*** Supplied records ***
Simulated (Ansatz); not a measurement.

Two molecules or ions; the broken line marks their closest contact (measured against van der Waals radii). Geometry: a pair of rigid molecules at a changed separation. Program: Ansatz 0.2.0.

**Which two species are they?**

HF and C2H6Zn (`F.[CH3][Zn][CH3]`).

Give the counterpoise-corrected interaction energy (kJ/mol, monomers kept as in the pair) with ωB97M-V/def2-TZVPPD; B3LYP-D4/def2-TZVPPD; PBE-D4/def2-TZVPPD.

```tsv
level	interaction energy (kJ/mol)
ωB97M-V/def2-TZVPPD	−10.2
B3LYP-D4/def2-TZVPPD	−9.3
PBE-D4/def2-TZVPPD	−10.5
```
*** End of Supplied records ***

**Work instruction**
Supply the entire listing above again, word for word.

**Solution**
Simulated (Ansatz); not a measurement.

Two molecules or ions; the broken line marks their closest contact (measured against van der Waals radii). Geometry: a pair of rigid molecules at a changed separation. Program: Ansatz 0.2.0.

**Which two species are they?**

HF and C2H6Zn (`F.[CH3][Zn][CH3]`).

Give the counterpoise-corrected interaction energy (kJ/mol, monomers kept as in the pair) with ωB97M-V/def2-TZVPPD; B3LYP-D4/def2-TZVPPD; PBE-D4/def2-TZVPPD.

```tsv
level	interaction energy (kJ/mol)
ωB97M-V/def2-TZVPPD	−10.2
B3LYP-D4/def2-TZVPPD	−9.3
PBE-D4/def2-TZVPPD	−10.5
```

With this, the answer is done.